▶ _PROVIDED INFORMATION_

■ ■ ■ ■

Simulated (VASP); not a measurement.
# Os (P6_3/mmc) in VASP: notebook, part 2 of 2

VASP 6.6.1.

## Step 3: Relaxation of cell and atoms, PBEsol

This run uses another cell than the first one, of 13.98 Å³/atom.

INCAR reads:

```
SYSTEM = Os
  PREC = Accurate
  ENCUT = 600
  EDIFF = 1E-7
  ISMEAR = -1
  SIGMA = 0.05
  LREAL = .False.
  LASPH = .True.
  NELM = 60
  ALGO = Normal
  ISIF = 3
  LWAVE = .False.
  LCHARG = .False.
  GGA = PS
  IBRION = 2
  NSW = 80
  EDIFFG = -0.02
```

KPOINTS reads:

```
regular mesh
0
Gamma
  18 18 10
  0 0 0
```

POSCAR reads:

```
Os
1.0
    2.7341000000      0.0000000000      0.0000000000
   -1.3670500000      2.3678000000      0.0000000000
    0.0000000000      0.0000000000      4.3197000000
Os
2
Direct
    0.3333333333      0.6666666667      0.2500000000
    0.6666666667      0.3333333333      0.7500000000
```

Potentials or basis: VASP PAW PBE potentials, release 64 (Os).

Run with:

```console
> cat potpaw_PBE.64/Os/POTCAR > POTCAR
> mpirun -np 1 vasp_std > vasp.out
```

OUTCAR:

■ ■ ■ ■

▶ _ACTIVITY_
Give the lines of the material above again, exactly, from its first line through the line that contains "Potentials or basis: VASP" and no further.

▶ _EXERCISE ANSWER_
Simulated (VASP); not a measurement.
# Os (P6_3/mmc) in VASP: notebook, part 2 of 2

VASP 6.6.1.

## Step 3: Relaxation of cell and atoms, PBEsol

This run uses another cell than the first one, of 13.98 Å³/atom.

INCAR reads:

```
SYSTEM = Os
  PREC = Accurate
  ENCUT = 600
  EDIFF = 1E-7
  ISMEAR = -1
  SIGMA = 0.05
  LREAL = .False.
  LASPH = .True.
  NELM = 60
  ALGO = Normal
  ISIF = 3
  LWAVE = .False.
  LCHARG = .False.
  GGA = PS
  IBRION = 2
  NSW = 80
  EDIFFG = -0.02
```

KPOINTS reads:

```
regular mesh
0
Gamma
  18 18 10
  0 0 0
```

POSCAR reads:

```
Os
1.0
    2.7341000000      0.0000000000      0.0000000000
   -1.3670500000      2.3678000000      0.0000000000
    0.0000000000      0.0000000000      4.3197000000
Os
2
Direct
    0.3333333333      0.6666666667      0.2500000000
    0.6666666667      0.3333333333      0.7500000000
```

Potentials or basis: VASP PAW PBE potentials, release 64 (Os).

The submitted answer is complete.